**WORK TASK**
Of all the lines below, return only those starting with the line holding "eV | fixed |" and going on through the line holding "Item | Value |", exactly as written.

Start of SOURCE DATA
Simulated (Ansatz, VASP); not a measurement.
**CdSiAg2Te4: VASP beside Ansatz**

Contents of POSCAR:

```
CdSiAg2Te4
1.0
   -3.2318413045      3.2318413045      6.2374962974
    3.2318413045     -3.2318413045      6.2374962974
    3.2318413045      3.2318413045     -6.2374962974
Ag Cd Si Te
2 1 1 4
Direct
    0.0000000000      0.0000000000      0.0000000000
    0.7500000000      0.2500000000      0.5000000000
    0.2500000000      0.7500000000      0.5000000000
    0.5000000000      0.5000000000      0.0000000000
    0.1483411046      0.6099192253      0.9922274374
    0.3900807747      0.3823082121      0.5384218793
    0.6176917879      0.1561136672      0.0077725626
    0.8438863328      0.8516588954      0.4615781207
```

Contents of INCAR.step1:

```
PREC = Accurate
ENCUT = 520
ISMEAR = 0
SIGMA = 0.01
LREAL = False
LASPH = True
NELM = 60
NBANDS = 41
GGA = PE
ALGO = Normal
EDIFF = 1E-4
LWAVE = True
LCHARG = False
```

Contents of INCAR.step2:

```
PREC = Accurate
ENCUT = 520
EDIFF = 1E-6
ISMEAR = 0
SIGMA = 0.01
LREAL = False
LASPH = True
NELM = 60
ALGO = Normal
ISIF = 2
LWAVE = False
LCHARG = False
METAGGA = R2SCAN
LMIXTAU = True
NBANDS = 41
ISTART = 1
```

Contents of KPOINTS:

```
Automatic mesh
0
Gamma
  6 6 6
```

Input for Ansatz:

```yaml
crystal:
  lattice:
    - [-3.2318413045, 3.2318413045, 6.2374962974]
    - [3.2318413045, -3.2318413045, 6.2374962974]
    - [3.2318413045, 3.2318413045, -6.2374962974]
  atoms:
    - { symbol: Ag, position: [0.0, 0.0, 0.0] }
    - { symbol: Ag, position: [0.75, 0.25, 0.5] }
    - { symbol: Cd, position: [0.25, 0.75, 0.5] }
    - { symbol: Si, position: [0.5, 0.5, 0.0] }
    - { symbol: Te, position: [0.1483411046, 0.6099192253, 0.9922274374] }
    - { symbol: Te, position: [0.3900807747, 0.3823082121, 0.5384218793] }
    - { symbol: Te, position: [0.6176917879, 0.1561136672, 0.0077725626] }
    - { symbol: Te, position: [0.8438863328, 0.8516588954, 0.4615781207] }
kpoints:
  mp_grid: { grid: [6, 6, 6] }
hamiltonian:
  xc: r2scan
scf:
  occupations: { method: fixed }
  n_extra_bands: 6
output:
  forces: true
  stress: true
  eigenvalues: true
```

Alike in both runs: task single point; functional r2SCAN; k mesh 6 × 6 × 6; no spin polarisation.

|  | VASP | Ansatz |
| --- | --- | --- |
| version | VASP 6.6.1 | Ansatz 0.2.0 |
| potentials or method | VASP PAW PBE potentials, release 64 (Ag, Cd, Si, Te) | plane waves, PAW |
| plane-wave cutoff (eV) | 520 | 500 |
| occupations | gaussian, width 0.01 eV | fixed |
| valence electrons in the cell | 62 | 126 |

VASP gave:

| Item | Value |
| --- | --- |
End of SOURCE DATA

**EXERCISE ANSWER**
| occupations | gaussian, width 0.01 eV | fixed |
| valence electrons in the cell | 62 | 126 |

VASP gave:

| Item | Value |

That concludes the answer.